Information below:
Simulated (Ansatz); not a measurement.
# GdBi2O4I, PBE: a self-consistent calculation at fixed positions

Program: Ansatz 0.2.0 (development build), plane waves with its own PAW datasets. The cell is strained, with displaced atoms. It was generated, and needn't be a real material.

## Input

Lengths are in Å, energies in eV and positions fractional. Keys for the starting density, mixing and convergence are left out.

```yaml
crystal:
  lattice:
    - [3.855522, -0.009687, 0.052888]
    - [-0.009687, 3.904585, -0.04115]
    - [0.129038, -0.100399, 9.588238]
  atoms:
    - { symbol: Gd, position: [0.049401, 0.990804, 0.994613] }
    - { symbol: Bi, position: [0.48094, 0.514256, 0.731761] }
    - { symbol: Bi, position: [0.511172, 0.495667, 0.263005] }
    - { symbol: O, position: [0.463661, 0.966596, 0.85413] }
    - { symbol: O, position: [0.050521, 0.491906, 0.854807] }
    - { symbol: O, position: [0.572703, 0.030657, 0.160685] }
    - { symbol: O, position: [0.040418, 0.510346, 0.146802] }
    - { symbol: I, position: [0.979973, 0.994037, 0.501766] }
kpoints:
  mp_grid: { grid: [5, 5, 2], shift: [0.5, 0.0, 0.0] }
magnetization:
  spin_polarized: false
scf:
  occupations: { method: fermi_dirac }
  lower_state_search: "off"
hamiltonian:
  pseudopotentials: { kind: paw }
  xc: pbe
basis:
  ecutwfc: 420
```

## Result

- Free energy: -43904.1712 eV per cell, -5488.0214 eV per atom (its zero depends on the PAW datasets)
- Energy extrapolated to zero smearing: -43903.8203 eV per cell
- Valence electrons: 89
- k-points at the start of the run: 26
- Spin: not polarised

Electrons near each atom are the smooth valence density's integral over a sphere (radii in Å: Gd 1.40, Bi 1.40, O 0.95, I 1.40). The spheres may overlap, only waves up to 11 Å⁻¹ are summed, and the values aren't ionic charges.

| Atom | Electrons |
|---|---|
End of Information.

Work order >> Word for word, repeat the data from its first line through the line with "# GdBi2O4I, PBE: a", including both of those lines and no others.

Written response >>
Simulated (Ansatz); not a measurement.
# GdBi2O4I, PBE: a self-consistent calculation at fixed positions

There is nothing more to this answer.